» Requirement: Please give again, word for word, the lines that lie between the start of the listing below and the line with "D, biaxial strain", both included.

※ ※ ※
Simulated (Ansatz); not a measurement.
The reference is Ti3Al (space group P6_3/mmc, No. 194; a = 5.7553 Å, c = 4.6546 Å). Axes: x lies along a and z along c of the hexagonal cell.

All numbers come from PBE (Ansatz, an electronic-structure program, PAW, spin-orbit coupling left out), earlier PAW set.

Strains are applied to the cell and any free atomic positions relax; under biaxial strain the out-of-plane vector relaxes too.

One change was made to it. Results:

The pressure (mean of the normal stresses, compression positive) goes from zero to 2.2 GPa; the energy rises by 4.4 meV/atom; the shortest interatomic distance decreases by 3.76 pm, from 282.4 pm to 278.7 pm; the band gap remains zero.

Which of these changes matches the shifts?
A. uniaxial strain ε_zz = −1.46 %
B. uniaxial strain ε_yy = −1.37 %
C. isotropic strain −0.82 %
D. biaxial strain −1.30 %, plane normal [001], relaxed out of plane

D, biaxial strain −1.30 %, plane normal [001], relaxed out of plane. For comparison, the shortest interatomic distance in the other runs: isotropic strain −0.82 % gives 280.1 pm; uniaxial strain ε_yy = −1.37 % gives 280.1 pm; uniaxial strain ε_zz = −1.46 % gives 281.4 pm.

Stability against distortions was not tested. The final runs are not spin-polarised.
※ ※ ※

» Exercise solution:
Simulated (Ansatz); not a measurement.
The reference is Ti3Al (space group P6_3/mmc, No. 194; a = 5.7553 Å, c = 4.6546 Å). Axes: x lies along a and z along c of the hexagonal cell.

All numbers come from PBE (Ansatz, an electronic-structure program, PAW, spin-orbit coupling left out), earlier PAW set.

Strains are applied to the cell and any free atomic positions relax; under biaxial strain the out-of-plane vector relaxes too.

One change was made to it. Results:

The pressure (mean of the normal stresses, compression positive) goes from zero to 2.2 GPa; the energy rises by 4.4 meV/atom; the shortest interatomic distance decreases by 3.76 pm, from 282.4 pm to 278.7 pm; the band gap remains zero.

Which of these changes matches the shifts?
A. uniaxial strain ε_zz = −1.46 %
B. uniaxial strain ε_yy = −1.37 %
C. isotropic strain −0.82 %
D. biaxial strain −1.30 %, plane normal [001], relaxed out of plane

D, biaxial strain −1.30 %, plane normal [001], relaxed out of plane. For comparison, the shortest interatomic distance in the other runs: isotropic strain −0.82 % gives 280.1 pm; uniaxial strain ε_yy = −1.37 % gives 280.1 pm; uniaxial strain ε_zz = −1.46 % gives 281.4 pm.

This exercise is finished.